-----
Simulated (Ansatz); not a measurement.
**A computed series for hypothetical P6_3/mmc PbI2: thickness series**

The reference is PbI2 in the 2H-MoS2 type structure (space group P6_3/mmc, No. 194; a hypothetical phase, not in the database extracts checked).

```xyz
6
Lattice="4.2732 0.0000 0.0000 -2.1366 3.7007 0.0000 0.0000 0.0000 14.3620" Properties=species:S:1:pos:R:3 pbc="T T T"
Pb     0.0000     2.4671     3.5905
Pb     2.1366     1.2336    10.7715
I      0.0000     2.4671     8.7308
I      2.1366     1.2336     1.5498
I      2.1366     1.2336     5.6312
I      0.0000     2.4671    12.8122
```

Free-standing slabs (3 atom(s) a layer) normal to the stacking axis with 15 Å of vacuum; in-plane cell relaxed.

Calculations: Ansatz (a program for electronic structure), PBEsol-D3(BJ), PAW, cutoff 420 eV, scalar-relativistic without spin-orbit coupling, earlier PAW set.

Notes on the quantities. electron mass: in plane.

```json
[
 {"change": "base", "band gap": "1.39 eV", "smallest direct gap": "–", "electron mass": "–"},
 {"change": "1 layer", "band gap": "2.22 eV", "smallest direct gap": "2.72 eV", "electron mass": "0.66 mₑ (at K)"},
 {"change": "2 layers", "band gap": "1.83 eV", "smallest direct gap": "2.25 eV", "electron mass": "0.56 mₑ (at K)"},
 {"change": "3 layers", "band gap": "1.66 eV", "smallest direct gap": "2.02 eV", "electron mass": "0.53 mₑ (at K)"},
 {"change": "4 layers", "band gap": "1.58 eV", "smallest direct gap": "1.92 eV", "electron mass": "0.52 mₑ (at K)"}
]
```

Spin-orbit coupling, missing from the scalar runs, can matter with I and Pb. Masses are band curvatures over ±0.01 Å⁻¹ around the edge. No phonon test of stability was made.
-----

Task item. Repeat exactly the lines above, starting with the first line of the records and finishing with the line holding "Notes on the". Add no other line.

Answer box.
Simulated (Ansatz); not a measurement.
**A computed series for hypothetical P6_3/mmc PbI2: thickness series**

The reference is PbI2 in the 2H-MoS2 type structure (space group P6_3/mmc, No. 194; a hypothetical phase, not in the database extracts checked).

```xyz
6
Lattice="4.2732 0.0000 0.0000 -2.1366 3.7007 0.0000 0.0000 0.0000 14.3620" Properties=species:S:1:pos:R:3 pbc="T T T"
Pb     0.0000     2.4671     3.5905
Pb     2.1366     1.2336    10.7715
I      0.0000     2.4671     8.7308
I      2.1366     1.2336     1.5498
I      2.1366     1.2336     5.6312
I      0.0000     2.4671    12.8122
```

Free-standing slabs (3 atom(s) a layer) normal to the stacking axis with 15 Å of vacuum; in-plane cell relaxed.

Calculations: Ansatz (a program for electronic structure), PBEsol-D3(BJ), PAW, cutoff 420 eV, scalar-relativistic without spin-orbit coupling, earlier PAW set.

Notes on the quantities. electron mass: in plane.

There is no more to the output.